Work item
Copy exactly the lines from the start of the data below through the one that carries "A single-stage vapour-compression", and only those.

Provided information
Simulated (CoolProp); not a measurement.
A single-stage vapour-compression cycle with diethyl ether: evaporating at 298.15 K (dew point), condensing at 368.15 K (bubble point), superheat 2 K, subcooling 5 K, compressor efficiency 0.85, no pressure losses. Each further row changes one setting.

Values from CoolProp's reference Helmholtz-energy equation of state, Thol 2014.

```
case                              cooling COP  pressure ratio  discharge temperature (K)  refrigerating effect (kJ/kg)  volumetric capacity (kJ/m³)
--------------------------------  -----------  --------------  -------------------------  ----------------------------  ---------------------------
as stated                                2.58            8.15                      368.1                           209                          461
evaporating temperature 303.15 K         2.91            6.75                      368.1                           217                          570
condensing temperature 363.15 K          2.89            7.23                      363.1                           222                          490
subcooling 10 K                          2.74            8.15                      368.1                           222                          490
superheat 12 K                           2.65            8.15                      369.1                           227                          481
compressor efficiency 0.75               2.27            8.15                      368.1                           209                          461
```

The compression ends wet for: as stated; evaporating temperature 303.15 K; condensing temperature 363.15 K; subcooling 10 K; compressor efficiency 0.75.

Exercise answer
Simulated (CoolProp); not a measurement.
A single-stage vapour-compression cycle with diethyl ether: evaporating at 298.15 K (dew point), condensing at 368.15 K (bubble point), superheat 2 K, subcooling 5 K, compressor efficiency 0.85, no pressure losses. Each further row changes one setting.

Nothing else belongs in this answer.